══════════════════════════════

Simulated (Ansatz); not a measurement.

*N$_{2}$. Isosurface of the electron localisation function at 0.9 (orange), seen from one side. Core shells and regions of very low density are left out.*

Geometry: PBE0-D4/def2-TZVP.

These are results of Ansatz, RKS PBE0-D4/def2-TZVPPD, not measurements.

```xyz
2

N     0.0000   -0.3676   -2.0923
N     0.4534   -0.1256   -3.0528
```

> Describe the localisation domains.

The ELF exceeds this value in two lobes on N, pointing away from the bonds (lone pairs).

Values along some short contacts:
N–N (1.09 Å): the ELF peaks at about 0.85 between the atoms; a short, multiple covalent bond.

══════════════════════════════

WORK REQUEST:
Would you write down every record again, exactly?

ANSWER AREA:
Simulated (Ansatz); not a measurement.

*N$_{2}$. Isosurface of the electron localisation function at 0.9 (orange), seen from one side. Core shells and regions of very low density are left out.*

Geometry: PBE0-D4/def2-TZVP.

These are results of Ansatz, RKS PBE0-D4/def2-TZVPPD, not measurements.

```xyz
2

N     0.0000   -0.3676   -2.0923
N     0.4534   -0.1256   -3.0528
```

> Describe the localisation domains.

The ELF exceeds this value in two lobes on N, pointing away from the bonds (lone pairs).

Values along some short contacts:
N–N (1.09 Å): the ELF peaks at about 0.85 between the atoms; a short, multiple covalent bond.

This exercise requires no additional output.